* [Supplied records]
=======

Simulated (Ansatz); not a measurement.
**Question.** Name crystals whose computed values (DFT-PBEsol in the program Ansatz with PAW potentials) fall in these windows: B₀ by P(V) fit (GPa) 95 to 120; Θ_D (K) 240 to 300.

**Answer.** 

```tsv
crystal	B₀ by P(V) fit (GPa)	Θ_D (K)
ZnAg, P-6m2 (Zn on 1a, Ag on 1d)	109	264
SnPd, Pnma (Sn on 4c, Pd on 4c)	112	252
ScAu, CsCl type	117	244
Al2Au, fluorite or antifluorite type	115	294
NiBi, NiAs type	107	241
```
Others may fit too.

=======

* [Assigned task] Set every entry down verbatim.

* [Your solution]
Simulated (Ansatz); not a measurement.
**Question.** Name crystals whose computed values (DFT-PBEsol in the program Ansatz with PAW potentials) fall in these windows: B₀ by P(V) fit (GPa) 95 to 120; Θ_D (K) 240 to 300.

**Answer.** 

```tsv
crystal	B₀ by P(V) fit (GPa)	Θ_D (K)
ZnAg, P-6m2 (Zn on 1a, Ag on 1d)	109	264
SnPd, Pnma (Sn on 4c, Pd on 4c)	112	252
ScAu, CsCl type	117	244
Al2Au, fluorite or antifluorite type	115	294
NiBi, NiAs type	107	241
```
Others may fit too.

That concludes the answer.